Required action:
All entries below are to be set down again exactly as given.

Stored data:
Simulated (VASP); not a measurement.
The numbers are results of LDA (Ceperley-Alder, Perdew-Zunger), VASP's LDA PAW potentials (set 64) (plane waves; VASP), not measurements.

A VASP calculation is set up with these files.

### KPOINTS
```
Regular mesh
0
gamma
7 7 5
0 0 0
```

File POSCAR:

Answer area:
Simulated (VASP); not a measurement.
The numbers are results of LDA (Ceperley-Alder, Perdew-Zunger), VASP's LDA PAW potentials (set 64) (plane waves; VASP), not measurements.

A VASP calculation is set up with these files.

### KPOINTS
```
Regular mesh
0
gamma
7 7 5
0 0 0
```

File POSCAR:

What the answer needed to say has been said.